───── Record extracts

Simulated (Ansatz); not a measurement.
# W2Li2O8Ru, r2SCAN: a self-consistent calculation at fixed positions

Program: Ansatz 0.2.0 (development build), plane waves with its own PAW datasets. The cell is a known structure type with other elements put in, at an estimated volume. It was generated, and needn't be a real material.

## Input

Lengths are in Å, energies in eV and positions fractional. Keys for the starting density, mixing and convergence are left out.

──────────

-- Work item --
Exact reproduction is required. Give the lines of the data from its first line through the line containing "# W2Li2O8Ru, r2SCAN: a", and no others.

-- Your response --
Simulated (Ansatz); not a measurement.
# W2Li2O8Ru, r2SCAN: a self-consistent calculation at fixed positions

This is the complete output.